=== Work task ===
Each line from the start of the entries through the line that contains "## Charge-transition level" should be output exactly, please.

____________________

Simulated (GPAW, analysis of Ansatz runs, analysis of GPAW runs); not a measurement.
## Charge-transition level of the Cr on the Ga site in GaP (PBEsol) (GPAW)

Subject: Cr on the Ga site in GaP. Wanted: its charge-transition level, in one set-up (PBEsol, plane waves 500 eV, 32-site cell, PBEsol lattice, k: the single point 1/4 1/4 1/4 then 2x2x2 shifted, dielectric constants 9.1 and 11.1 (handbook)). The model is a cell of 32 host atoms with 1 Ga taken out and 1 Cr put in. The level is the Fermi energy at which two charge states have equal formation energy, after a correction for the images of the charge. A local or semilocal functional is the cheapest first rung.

____________________

=== Written answer ===
Simulated (GPAW, analysis of Ansatz runs, analysis of GPAW runs); not a measurement.
## Charge-transition level of the Cr on the Ga site in GaP (PBEsol) (GPAW)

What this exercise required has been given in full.